**Stored data**.
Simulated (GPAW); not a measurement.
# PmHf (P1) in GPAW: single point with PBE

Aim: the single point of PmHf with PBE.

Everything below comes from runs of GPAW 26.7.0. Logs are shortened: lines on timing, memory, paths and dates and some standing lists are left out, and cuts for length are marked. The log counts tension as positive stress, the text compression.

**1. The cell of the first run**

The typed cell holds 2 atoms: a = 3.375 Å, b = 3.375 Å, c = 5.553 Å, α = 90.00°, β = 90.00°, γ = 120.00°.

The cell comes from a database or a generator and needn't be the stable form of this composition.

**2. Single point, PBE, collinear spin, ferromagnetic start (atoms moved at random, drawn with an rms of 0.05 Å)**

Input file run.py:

**Assignment**. Create a word-for-word copy of the whole listing.

**Task output**.
Simulated (GPAW); not a measurement.
# PmHf (P1) in GPAW: single point with PBE

Aim: the single point of PmHf with PBE.

Everything below comes from runs of GPAW 26.7.0. Logs are shortened: lines on timing, memory, paths and dates and some standing lists are left out, and cuts for length are marked. The log counts tension as positive stress, the text compression.

**1. The cell of the first run**

The typed cell holds 2 atoms: a = 3.375 Å, b = 3.375 Å, c = 5.553 Å, α = 90.00°, β = 90.00°, γ = 120.00°.

The cell comes from a database or a generator and needn't be the stable form of this composition.

**2. Single point, PBE, collinear spin, ferromagnetic start (atoms moved at random, drawn with an rms of 0.05 Å)**

Input file run.py:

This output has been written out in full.